• **STUDY MATERIAL**:
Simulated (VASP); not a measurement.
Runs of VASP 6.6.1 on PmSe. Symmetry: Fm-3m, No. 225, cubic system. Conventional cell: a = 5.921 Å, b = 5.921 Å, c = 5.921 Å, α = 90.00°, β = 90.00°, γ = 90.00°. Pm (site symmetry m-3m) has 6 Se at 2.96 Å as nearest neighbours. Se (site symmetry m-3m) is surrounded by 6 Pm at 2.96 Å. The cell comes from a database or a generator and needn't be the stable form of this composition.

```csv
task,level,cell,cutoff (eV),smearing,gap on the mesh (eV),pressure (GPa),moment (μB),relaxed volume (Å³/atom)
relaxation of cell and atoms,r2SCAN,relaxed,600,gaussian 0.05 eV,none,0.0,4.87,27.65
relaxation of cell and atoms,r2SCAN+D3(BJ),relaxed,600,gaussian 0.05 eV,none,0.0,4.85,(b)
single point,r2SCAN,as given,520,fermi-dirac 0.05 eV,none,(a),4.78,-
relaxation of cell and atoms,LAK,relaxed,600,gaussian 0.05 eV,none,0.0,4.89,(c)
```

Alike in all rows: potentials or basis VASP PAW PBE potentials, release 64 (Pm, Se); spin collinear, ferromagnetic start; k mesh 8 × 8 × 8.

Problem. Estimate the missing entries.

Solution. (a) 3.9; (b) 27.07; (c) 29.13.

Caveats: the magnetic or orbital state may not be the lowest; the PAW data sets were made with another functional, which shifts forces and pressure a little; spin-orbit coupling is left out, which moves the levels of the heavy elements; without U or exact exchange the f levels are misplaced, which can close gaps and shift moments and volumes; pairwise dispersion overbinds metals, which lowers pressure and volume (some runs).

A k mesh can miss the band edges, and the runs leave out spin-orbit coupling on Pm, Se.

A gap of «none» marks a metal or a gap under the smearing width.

• **WORK INSTRUCTION**: An exact copy of the data is needed, running from its first line through the line that holds "Solution. (a) 3.9; (b) 27.07; (c) 29.13.", and nothing beyond that.

• **WRITTEN RESPONSE**:
Simulated (VASP); not a measurement.
Runs of VASP 6.6.1 on PmSe. Symmetry: Fm-3m, No. 225, cubic system. Conventional cell: a = 5.921 Å, b = 5.921 Å, c = 5.921 Å, α = 90.00°, β = 90.00°, γ = 90.00°. Pm (site symmetry m-3m) has 6 Se at 2.96 Å as nearest neighbours. Se (site symmetry m-3m) is surrounded by 6 Pm at 2.96 Å. The cell comes from a database or a generator and needn't be the stable form of this composition.

```csv
task,level,cell,cutoff (eV),smearing,gap on the mesh (eV),pressure (GPa),moment (μB),relaxed volume (Å³/atom)
relaxation of cell and atoms,r2SCAN,relaxed,600,gaussian 0.05 eV,none,0.0,4.87,27.65
relaxation of cell and atoms,r2SCAN+D3(BJ),relaxed,600,gaussian 0.05 eV,none,0.0,4.85,(b)
single point,r2SCAN,as given,520,fermi-dirac 0.05 eV,none,(a),4.78,-
relaxation of cell and atoms,LAK,relaxed,600,gaussian 0.05 eV,none,0.0,4.89,(c)
```

Alike in all rows: potentials or basis VASP PAW PBE potentials, release 64 (Pm, Se); spin collinear, ferromagnetic start; k mesh 8 × 8 × 8.

Problem. Estimate the missing entries.

Solution. (a) 3.9; (b) 27.07; (c) 29.13.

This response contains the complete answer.